+ + +

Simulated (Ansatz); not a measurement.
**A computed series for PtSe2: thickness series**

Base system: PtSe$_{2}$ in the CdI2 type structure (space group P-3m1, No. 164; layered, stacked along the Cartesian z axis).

+ + +

▶ [Requirement]
Repeat back the data above, exact to the last character.

▶ [Task solution]
Simulated (Ansatz); not a measurement.
**A computed series for PtSe2: thickness series**

Base system: PtSe$_{2}$ in the CdI2 type structure (space group P-3m1, No. 164; layered, stacked along the Cartesian z axis).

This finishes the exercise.